** Opening SUPPLIED ENTRIES block **
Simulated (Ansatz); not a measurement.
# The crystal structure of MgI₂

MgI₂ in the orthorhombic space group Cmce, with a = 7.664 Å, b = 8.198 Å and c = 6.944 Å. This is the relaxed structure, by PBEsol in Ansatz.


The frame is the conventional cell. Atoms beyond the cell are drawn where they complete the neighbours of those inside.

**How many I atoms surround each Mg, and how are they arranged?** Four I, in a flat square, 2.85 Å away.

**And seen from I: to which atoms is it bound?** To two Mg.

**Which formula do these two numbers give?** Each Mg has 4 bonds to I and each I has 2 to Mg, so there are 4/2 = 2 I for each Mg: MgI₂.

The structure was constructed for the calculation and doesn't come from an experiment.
** Closing SUPPLIED ENTRIES block **

Using the data above, reproduce exactly the lines from the line that contains "2.85 Å away." through the line that contains "each Mg: MgI₂.", including both.

**How many I atoms surround each Mg, and how are they arranged?** Four I, in a flat square, 2.85 Å away.

**And seen from I: to which atoms is it bound?** To two Mg.

**Which formula do these two numbers give?** Each Mg has 4 bonds to I and each I has 2 to Mg, so there are 4/2 = 2 I for each Mg: MgI₂.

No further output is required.